→ Brief
The answer should match the records character for character.

→ Extracted data
┄┄┄┄┄┄

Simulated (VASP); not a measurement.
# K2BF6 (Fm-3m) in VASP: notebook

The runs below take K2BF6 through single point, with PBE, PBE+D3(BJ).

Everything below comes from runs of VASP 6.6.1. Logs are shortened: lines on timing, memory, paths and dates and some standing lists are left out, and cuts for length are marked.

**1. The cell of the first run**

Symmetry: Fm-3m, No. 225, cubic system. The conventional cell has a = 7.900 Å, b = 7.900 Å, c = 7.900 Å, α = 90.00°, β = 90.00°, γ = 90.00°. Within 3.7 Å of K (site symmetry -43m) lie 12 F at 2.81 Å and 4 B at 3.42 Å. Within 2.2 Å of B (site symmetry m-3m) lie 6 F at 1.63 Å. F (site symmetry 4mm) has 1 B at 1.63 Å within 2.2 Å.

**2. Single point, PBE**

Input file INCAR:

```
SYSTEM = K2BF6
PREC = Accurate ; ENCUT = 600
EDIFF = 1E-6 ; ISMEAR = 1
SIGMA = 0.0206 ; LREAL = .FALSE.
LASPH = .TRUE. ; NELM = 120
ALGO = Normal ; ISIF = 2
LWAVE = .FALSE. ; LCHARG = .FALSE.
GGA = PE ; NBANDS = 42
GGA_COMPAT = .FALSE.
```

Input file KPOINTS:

┄┄┄┄┄┄

→ Written answer
Simulated (VASP); not a measurement.
# K2BF6 (Fm-3m) in VASP: notebook

The runs below take K2BF6 through single point, with PBE, PBE+D3(BJ).

Everything below comes from runs of VASP 6.6.1. Logs are shortened: lines on timing, memory, paths and dates and some standing lists are left out, and cuts for length are marked.

**1. The cell of the first run**

Symmetry: Fm-3m, No. 225, cubic system. The conventional cell has a = 7.900 Å, b = 7.900 Å, c = 7.900 Å, α = 90.00°, β = 90.00°, γ = 90.00°. Within 3.7 Å of K (site symmetry -43m) lie 12 F at 2.81 Å and 4 B at 3.42 Å. Within 2.2 Å of B (site symmetry m-3m) lie 6 F at 1.63 Å. F (site symmetry 4mm) has 1 B at 1.63 Å within 2.2 Å.

**2. Single point, PBE**

Input file INCAR:

```
SYSTEM = K2BF6
PREC = Accurate ; ENCUT = 600
EDIFF = 1E-6 ; ISMEAR = 1
SIGMA = 0.0206 ; LREAL = .FALSE.
LASPH = .TRUE. ; NELM = 120
ALGO = Normal ; ISIF = 2
LWAVE = .FALSE. ; LCHARG = .FALSE.
GGA = PE ; NBANDS = 42
GGA_COMPAT = .FALSE.
```

Input file KPOINTS:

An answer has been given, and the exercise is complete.